START RECORDS PROVIDED
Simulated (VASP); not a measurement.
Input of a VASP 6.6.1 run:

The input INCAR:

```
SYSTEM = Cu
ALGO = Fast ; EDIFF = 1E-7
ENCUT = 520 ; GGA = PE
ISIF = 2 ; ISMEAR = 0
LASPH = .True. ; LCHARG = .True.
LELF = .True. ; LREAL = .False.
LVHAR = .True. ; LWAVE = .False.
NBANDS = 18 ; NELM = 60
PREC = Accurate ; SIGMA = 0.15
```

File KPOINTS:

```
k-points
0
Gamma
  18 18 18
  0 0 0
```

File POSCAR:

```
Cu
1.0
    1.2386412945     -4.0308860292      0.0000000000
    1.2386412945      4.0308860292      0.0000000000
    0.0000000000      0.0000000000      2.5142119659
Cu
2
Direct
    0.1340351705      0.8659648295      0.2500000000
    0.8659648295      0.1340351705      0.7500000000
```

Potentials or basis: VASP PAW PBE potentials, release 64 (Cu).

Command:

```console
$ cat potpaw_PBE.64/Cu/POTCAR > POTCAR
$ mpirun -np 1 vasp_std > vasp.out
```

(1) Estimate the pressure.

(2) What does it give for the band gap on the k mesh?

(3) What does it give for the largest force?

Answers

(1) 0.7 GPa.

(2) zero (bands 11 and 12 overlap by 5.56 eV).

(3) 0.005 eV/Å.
END RECORDS PROVIDED

■ ASSIGNED TASK ■
Begin with the first line of the records and reproduce each line as is, ending with the line that holds "(2) zero (bands".

■ TASK RESULT ■
Simulated (VASP); not a measurement.
Input of a VASP 6.6.1 run:

The input INCAR:

```
SYSTEM = Cu
ALGO = Fast ; EDIFF = 1E-7
ENCUT = 520 ; GGA = PE
ISIF = 2 ; ISMEAR = 0
LASPH = .True. ; LCHARG = .True.
LELF = .True. ; LREAL = .False.
LVHAR = .True. ; LWAVE = .False.
NBANDS = 18 ; NELM = 60
PREC = Accurate ; SIGMA = 0.15
```

File KPOINTS:

```
k-points
0
Gamma
  18 18 18
  0 0 0
```

File POSCAR:

```
Cu
1.0
    1.2386412945     -4.0308860292      0.0000000000
    1.2386412945      4.0308860292      0.0000000000
    0.0000000000      0.0000000000      2.5142119659
Cu
2
Direct
    0.1340351705      0.8659648295      0.2500000000
    0.8659648295      0.1340351705      0.7500000000
```

Potentials or basis: VASP PAW PBE potentials, release 64 (Cu).

Command:

```console
$ cat potpaw_PBE.64/Cu/POTCAR > POTCAR
$ mpirun -np 1 vasp_std > vasp.out
```

(1) Estimate the pressure.

(2) What does it give for the band gap on the k mesh?

(3) What does it give for the largest force?

Answers

(1) 0.7 GPa.

(2) zero (bands 11 and 12 overlap by 5.56 eV).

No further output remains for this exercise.